#### Record extracts

★ ★ ★ ★ ★

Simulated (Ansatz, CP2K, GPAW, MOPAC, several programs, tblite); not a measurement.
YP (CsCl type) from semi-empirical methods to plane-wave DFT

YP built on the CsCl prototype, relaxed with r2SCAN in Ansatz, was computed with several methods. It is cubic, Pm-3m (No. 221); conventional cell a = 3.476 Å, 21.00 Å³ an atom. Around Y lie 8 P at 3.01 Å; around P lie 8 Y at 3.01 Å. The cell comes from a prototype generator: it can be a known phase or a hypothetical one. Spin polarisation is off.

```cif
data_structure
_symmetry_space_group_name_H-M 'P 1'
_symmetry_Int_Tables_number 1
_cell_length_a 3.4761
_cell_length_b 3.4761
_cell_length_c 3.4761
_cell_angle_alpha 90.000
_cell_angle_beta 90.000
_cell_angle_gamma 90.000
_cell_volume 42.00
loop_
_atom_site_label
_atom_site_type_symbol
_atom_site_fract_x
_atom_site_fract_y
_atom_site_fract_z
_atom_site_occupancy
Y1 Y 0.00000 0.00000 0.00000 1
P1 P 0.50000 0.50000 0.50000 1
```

★ ★ ★ ★ ★

#### Work item
Would you please repeat the entire listing above exactly?

#### Written solution
Simulated (Ansatz, CP2K, GPAW, MOPAC, several programs, tblite); not a measurement.
YP (CsCl type) from semi-empirical methods to plane-wave DFT

YP built on the CsCl prototype, relaxed with r2SCAN in Ansatz, was computed with several methods. It is cubic, Pm-3m (No. 221); conventional cell a = 3.476 Å, 21.00 Å³ an atom. Around Y lie 8 P at 3.01 Å; around P lie 8 Y at 3.01 Å. The cell comes from a prototype generator: it can be a known phase or a hypothetical one. Spin polarisation is off.

```cif
data_structure
_symmetry_space_group_name_H-M 'P 1'
_symmetry_Int_Tables_number 1
_cell_length_a 3.4761
_cell_length_b 3.4761
_cell_length_c 3.4761
_cell_angle_alpha 90.000
_cell_angle_beta 90.000
_cell_angle_gamma 90.000
_cell_volume 42.00
loop_
_atom_site_label
_atom_site_type_symbol
_atom_site_fract_x
_atom_site_fract_y
_atom_site_fract_z
_atom_site_occupancy
Y1 Y 0.00000 0.00000 0.00000 1
P1 P 0.50000 0.50000 0.50000 1
```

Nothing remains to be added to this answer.